*Task item*. Return the entire listing exactly, leaving nothing out.

Supplied entries: Begin

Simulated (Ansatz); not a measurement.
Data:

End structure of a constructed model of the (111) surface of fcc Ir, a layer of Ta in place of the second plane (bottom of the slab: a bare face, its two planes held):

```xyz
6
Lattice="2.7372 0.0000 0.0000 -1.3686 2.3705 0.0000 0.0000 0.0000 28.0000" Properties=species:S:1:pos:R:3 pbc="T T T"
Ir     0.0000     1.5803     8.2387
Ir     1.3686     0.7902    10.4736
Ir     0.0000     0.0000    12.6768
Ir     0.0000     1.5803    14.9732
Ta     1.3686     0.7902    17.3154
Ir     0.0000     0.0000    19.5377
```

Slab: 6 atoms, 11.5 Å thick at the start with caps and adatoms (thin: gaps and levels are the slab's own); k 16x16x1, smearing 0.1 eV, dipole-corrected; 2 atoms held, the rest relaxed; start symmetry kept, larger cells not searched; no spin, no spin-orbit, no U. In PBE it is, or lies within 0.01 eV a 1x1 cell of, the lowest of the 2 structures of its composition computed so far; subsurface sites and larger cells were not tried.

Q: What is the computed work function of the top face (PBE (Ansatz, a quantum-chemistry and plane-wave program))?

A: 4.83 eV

Supplied entries: End

*Task answer*.
Simulated (Ansatz); not a measurement.
Data:

End structure of a constructed model of the (111) surface of fcc Ir, a layer of Ta in place of the second plane (bottom of the slab: a bare face, its two planes held):

```xyz
6
Lattice="2.7372 0.0000 0.0000 -1.3686 2.3705 0.0000 0.0000 0.0000 28.0000" Properties=species:S:1:pos:R:3 pbc="T T T"
Ir     0.0000     1.5803     8.2387
Ir     1.3686     0.7902    10.4736
Ir     0.0000     0.0000    12.6768
Ir     0.0000     1.5803    14.9732
Ta     1.3686     0.7902    17.3154
Ir     0.0000     0.0000    19.5377
```

Slab: 6 atoms, 11.5 Å thick at the start with caps and adatoms (thin: gaps and levels are the slab's own); k 16x16x1, smearing 0.1 eV, dipole-corrected; 2 atoms held, the rest relaxed; start symmetry kept, larger cells not searched; no spin, no spin-orbit, no U. In PBE it is, or lies within 0.01 eV a 1x1 cell of, the lowest of the 2 structures of its composition computed so far; subsurface sites and larger cells were not tried.

Q: What is the computed work function of the top face (PBE (Ansatz, a quantum-chemistry and plane-wave program))?

A: 4.83 eV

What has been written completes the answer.